(Action item):
Reproduce only the stretch of entries below that begins at the first line and ends at the line holding "The image is".

+ + + +

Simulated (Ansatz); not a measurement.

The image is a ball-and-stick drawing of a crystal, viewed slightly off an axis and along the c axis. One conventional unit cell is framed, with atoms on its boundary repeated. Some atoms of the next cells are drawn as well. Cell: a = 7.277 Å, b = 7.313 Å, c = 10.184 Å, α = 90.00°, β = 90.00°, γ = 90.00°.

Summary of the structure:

+ + + +

(Problem solution):
Simulated (Ansatz); not a measurement.

The image is a ball-and-stick drawing of a crystal, viewed slightly off an axis and along the c axis. One conventional unit cell is framed, with atoms on its boundary repeated. Some atoms of the next cells are drawn as well. Cell: a = 7.277 Å, b = 7.313 Å, c = 10.184 Å, α = 90.00°, β = 90.00°, γ = 90.00°.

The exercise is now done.